- **MATERIAL SHOWN**:
——————————

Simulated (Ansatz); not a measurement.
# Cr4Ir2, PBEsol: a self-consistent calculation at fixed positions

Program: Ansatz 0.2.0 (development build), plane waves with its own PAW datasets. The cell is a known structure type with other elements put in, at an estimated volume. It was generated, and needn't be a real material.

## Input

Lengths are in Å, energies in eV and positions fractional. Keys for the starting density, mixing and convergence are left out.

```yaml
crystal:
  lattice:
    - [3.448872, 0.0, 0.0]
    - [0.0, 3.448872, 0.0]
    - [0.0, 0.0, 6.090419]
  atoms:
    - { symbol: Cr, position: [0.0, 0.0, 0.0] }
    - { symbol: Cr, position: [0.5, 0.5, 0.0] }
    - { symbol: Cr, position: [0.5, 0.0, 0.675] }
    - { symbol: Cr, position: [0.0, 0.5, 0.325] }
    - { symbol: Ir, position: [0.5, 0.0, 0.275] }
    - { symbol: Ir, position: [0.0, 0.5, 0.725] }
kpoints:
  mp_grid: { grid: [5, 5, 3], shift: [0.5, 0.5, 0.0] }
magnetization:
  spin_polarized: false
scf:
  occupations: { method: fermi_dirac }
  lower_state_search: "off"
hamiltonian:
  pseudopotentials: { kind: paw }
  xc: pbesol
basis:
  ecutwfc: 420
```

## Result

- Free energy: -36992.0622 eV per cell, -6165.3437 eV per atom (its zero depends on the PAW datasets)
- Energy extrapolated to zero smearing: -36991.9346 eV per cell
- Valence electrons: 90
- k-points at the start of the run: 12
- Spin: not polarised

——————————

- **WORK ITEM**:
The entire listing has to be written out again exactly.

- **RESULT**:
Simulated (Ansatz); not a measurement.
# Cr4Ir2, PBEsol: a self-consistent calculation at fixed positions

Program: Ansatz 0.2.0 (development build), plane waves with its own PAW datasets. The cell is a known structure type with other elements put in, at an estimated volume. It was generated, and needn't be a real material.

## Input

Lengths are in Å, energies in eV and positions fractional. Keys for the starting density, mixing and convergence are left out.

```yaml
crystal:
  lattice:
    - [3.448872, 0.0, 0.0]
    - [0.0, 3.448872, 0.0]
    - [0.0, 0.0, 6.090419]
  atoms:
    - { symbol: Cr, position: [0.0, 0.0, 0.0] }
    - { symbol: Cr, position: [0.5, 0.5, 0.0] }
    - { symbol: Cr, position: [0.5, 0.0, 0.675] }
    - { symbol: Cr, position: [0.0, 0.5, 0.325] }
    - { symbol: Ir, position: [0.5, 0.0, 0.275] }
    - { symbol: Ir, position: [0.0, 0.5, 0.725] }
kpoints:
  mp_grid: { grid: [5, 5, 3], shift: [0.5, 0.5, 0.0] }
magnetization:
  spin_polarized: false
scf:
  occupations: { method: fermi_dirac }
  lower_state_search: "off"
hamiltonian:
  pseudopotentials: { kind: paw }
  xc: pbesol
basis:
  ecutwfc: 420
```

## Result

- Free energy: -36992.0622 eV per cell, -6165.3437 eV per atom (its zero depends on the PAW datasets)
- Energy extrapolated to zero smearing: -36991.9346 eV per cell
- Valence electrons: 90
- k-points at the start of the run: 12
- Spin: not polarised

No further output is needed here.